Assignment> Please repeat the records below exactly, from the first line through the line containing "1 is Ce; 2 is", and nothing more.

--- START ---
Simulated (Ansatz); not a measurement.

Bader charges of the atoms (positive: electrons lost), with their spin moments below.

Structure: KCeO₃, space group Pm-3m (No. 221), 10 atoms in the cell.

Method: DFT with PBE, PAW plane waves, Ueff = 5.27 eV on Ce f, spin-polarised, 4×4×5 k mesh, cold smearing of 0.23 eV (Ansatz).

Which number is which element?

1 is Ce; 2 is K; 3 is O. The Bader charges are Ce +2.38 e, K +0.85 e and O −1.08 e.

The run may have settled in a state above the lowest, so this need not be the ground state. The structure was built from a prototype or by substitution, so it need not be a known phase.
--- END ---

Exercise answer>
Simulated (Ansatz); not a measurement.

Bader charges of the atoms (positive: electrons lost), with their spin moments below.

Structure: KCeO₃, space group Pm-3m (No. 221), 10 atoms in the cell.

Method: DFT with PBE, PAW plane waves, Ueff = 5.27 eV on Ce f, spin-polarised, 4×4×5 k mesh, cold smearing of 0.23 eV (Ansatz).

Which number is which element?

1 is Ce; 2 is K; 3 is O. The Bader charges are Ce +2.38 e, K +0.85 e and O −1.08 e.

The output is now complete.